**ASSIGNED TASK**. When you reach the line with "Question: What is wrong with it?" in the listing below, transcribe it and each line after it up to and including the line with "Answer: A key", exactly and with nothing else.

**DATA SHOWN**.
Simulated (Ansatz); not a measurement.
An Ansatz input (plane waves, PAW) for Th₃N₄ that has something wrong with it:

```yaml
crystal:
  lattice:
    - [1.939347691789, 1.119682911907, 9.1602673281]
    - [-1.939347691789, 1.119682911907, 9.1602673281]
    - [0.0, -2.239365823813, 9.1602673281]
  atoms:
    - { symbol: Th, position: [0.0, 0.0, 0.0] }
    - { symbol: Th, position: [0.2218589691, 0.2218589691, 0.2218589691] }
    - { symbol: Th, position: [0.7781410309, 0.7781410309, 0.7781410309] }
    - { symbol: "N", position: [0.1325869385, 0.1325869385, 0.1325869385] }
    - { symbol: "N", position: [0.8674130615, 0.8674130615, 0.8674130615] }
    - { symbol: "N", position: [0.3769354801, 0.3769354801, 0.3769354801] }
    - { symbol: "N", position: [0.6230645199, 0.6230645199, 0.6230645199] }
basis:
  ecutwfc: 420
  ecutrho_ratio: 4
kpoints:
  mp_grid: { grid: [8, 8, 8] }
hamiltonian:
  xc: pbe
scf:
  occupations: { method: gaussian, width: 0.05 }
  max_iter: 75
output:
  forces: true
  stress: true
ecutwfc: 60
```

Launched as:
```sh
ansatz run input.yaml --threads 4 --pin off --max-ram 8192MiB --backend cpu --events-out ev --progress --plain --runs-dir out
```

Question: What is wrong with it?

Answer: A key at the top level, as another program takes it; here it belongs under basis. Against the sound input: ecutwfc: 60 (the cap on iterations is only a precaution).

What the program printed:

**EXPECTED ANSWER**.
Question: What is wrong with it?

Answer: A key at the top level, as another program takes it; here it belongs under basis. Against the sound input: ecutwfc: 60 (the cap on iterations is only a precaution).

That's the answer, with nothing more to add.